··· Dataset content

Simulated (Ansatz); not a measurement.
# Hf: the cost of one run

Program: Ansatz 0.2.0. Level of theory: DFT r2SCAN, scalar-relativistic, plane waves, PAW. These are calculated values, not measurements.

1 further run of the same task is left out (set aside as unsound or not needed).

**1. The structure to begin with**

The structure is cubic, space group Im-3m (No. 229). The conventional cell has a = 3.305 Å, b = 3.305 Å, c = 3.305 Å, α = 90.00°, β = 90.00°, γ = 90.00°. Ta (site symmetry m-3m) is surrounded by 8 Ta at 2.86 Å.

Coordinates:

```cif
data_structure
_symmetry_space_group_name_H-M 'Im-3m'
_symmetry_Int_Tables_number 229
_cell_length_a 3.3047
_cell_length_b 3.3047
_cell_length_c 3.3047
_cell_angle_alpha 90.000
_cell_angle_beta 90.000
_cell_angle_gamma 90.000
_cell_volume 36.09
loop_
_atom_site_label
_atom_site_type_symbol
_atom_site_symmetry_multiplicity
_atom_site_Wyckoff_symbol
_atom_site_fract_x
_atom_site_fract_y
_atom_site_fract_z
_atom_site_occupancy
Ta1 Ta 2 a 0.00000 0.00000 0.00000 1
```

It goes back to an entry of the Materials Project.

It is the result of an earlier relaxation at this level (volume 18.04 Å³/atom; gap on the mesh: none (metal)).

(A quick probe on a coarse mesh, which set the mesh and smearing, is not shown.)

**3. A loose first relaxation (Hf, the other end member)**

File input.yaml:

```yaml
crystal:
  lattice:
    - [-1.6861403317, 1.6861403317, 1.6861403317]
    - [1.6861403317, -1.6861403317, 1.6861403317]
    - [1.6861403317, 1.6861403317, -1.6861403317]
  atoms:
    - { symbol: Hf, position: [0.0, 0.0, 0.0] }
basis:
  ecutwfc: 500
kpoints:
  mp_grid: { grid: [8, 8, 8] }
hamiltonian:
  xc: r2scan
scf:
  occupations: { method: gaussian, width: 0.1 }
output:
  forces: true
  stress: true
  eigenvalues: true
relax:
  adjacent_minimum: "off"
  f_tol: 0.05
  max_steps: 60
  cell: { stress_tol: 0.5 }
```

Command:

······

> [Work request]
Using the listing above, return word for word each line from the one that has "1 further run" through the one that has "It goes back", and no line outside that range.

> [Problem solution]
1 further run of the same task is left out (set aside as unsound or not needed).

**1. The structure to begin with**

The structure is cubic, space group Im-3m (No. 229). The conventional cell has a = 3.305 Å, b = 3.305 Å, c = 3.305 Å, α = 90.00°, β = 90.00°, γ = 90.00°. Ta (site symmetry m-3m) is surrounded by 8 Ta at 2.86 Å.

Coordinates:

```cif
data_structure
_symmetry_space_group_name_H-M 'Im-3m'
_symmetry_Int_Tables_number 229
_cell_length_a 3.3047
_cell_length_b 3.3047
_cell_length_c 3.3047
_cell_angle_alpha 90.000
_cell_angle_beta 90.000
_cell_angle_gamma 90.000
_cell_volume 36.09
loop_
_atom_site_label
_atom_site_type_symbol
_atom_site_symmetry_multiplicity
_atom_site_Wyckoff_symbol
_atom_site_fract_x
_atom_site_fract_y
_atom_site_fract_z
_atom_site_occupancy
Ta1 Ta 2 a 0.00000 0.00000 0.00000 1
```

It goes back to an entry of the Materials Project.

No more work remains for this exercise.